#### Given information
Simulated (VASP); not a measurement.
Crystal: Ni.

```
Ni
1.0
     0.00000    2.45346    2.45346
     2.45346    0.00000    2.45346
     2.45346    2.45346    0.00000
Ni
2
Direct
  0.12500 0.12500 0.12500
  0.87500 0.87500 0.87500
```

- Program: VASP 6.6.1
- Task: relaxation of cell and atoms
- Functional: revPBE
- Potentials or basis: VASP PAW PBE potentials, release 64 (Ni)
########

Required action: Restate the material word for word, leaving nothing out.

Expected answer:
Simulated (VASP); not a measurement.
Crystal: Ni.

```
Ni
1.0
     0.00000    2.45346    2.45346
     2.45346    0.00000    2.45346
     2.45346    2.45346    0.00000
Ni
2
Direct
  0.12500 0.12500 0.12500
  0.87500 0.87500 0.87500
```

- Program: VASP 6.6.1
- Task: relaxation of cell and atoms
- Functional: revPBE
- Potentials or basis: VASP PAW PBE potentials, release 64 (Ni)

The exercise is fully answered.